## Action item
Give the data again exactly, stopping after the "The cell was" line.

Material supplied Block Start

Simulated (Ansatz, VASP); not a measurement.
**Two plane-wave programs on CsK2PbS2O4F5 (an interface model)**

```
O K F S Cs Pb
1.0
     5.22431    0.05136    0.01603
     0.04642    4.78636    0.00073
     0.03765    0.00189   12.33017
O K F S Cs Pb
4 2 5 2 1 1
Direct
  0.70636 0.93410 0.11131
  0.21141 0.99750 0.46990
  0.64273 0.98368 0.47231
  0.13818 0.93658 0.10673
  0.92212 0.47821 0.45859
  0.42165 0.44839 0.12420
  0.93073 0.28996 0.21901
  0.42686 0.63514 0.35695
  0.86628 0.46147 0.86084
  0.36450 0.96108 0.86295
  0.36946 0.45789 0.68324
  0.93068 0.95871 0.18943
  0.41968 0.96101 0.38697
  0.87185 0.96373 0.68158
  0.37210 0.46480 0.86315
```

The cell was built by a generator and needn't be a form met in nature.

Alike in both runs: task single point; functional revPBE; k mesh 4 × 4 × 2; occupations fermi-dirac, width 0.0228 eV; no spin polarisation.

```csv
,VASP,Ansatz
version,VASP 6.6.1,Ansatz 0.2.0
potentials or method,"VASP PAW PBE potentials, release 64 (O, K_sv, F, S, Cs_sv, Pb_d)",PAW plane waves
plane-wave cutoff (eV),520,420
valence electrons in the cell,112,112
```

Material supplied Block End

## Answer area
Simulated (Ansatz, VASP); not a measurement.
**Two plane-wave programs on CsK2PbS2O4F5 (an interface model)**

```
O K F S Cs Pb
1.0
     5.22431    0.05136    0.01603
     0.04642    4.78636    0.00073
     0.03765    0.00189   12.33017
O K F S Cs Pb
4 2 5 2 1 1
Direct
  0.70636 0.93410 0.11131
  0.21141 0.99750 0.46990
  0.64273 0.98368 0.47231
  0.13818 0.93658 0.10673
  0.92212 0.47821 0.45859
  0.42165 0.44839 0.12420
  0.93073 0.28996 0.21901
  0.42686 0.63514 0.35695
  0.86628 0.46147 0.86084
  0.36450 0.96108 0.86295
  0.36946 0.45789 0.68324
  0.93068 0.95871 0.18943
  0.41968 0.96101 0.38697
  0.87185 0.96373 0.68158
  0.37210 0.46480 0.86315
```

The cell was built by a generator and needn't be a form met in nature.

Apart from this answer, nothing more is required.